- [Work order]:
Your output should be the lines of the entries below, exactly, from the first one through the line that holds "## MnAu: intrinsic Hall effects".

+ + +
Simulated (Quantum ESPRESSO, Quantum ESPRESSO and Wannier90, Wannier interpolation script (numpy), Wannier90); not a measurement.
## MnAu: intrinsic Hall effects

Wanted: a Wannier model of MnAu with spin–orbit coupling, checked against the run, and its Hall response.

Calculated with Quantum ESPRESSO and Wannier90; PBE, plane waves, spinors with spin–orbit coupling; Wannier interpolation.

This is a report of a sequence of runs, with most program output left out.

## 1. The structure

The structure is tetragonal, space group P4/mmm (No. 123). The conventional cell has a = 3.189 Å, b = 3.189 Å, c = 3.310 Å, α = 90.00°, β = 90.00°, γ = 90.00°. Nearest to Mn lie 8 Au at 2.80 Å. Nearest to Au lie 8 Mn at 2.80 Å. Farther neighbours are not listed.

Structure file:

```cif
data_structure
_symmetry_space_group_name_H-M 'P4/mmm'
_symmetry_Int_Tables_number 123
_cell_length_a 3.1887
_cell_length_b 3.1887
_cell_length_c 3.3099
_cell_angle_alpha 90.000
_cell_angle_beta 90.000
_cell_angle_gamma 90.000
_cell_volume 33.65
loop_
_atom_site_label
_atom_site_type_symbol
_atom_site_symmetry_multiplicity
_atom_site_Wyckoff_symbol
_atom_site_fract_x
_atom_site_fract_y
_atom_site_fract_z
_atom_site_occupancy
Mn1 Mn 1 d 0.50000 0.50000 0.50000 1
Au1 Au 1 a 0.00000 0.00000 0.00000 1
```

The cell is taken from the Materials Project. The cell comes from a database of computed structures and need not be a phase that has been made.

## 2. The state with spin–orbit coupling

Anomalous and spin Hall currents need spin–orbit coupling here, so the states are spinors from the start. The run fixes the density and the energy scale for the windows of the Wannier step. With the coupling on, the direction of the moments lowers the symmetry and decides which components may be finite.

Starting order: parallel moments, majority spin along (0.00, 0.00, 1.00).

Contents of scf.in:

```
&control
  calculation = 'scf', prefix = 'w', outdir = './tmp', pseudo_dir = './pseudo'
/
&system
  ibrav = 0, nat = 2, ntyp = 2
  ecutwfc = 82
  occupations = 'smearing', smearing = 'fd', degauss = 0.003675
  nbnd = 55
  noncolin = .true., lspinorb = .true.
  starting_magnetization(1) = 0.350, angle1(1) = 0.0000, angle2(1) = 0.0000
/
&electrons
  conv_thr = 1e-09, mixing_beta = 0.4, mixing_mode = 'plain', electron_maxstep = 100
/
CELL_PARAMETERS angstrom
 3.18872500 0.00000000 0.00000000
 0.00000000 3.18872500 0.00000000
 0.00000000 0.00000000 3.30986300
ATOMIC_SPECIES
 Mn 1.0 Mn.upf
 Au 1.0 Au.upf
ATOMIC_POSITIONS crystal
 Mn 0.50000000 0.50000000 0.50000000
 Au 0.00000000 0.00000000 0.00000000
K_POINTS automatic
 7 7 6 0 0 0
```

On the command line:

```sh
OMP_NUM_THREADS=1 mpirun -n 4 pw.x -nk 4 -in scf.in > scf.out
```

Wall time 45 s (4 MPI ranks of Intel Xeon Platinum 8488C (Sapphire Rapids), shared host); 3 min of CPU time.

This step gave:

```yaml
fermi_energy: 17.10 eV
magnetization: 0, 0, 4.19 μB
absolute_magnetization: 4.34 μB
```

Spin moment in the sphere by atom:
+ + +

- [Task response]:
Simulated (Quantum ESPRESSO, Quantum ESPRESSO and Wannier90, Wannier interpolation script (numpy), Wannier90); not a measurement.
## MnAu: intrinsic Hall effects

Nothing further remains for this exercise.